Source data -
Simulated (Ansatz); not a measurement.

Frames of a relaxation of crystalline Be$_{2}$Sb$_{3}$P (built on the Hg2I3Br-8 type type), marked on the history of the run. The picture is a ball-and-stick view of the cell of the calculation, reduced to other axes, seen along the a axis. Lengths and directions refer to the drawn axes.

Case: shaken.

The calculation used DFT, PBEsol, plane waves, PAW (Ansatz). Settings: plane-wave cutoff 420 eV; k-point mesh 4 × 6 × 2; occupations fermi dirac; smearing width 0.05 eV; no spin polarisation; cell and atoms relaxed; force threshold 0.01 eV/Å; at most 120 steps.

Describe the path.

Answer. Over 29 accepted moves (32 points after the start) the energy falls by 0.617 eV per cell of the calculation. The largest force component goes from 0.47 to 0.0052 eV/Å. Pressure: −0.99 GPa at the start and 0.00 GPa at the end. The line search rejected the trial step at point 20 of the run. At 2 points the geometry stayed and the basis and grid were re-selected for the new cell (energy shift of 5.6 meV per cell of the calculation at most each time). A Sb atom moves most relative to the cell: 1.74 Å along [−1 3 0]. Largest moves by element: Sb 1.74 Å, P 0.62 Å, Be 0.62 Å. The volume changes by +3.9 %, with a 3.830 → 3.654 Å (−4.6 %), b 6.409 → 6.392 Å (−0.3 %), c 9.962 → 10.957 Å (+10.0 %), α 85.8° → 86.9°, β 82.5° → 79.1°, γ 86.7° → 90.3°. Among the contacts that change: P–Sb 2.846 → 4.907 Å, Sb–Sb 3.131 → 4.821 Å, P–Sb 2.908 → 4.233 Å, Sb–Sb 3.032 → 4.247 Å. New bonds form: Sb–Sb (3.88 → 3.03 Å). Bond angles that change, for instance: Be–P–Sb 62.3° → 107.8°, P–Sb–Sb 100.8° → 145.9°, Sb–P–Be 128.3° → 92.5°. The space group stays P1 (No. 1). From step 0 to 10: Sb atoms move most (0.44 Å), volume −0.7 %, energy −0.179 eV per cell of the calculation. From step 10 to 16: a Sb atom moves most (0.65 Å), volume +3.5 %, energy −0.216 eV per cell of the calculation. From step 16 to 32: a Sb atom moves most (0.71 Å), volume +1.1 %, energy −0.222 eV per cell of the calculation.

Activity - Quote exactly the stretch of lines above that starts at the first one and ends at the line with "Describe the path.", and nothing beyond it.

Written reply -
Simulated (Ansatz); not a measurement.

Frames of a relaxation of crystalline Be$_{2}$Sb$_{3}$P (built on the Hg2I3Br-8 type type), marked on the history of the run. The picture is a ball-and-stick view of the cell of the calculation, reduced to other axes, seen along the a axis. Lengths and directions refer to the drawn axes.

Case: shaken.

The calculation used DFT, PBEsol, plane waves, PAW (Ansatz). Settings: plane-wave cutoff 420 eV; k-point mesh 4 × 6 × 2; occupations fermi dirac; smearing width 0.05 eV; no spin polarisation; cell and atoms relaxed; force threshold 0.01 eV/Å; at most 120 steps.

Describe the path.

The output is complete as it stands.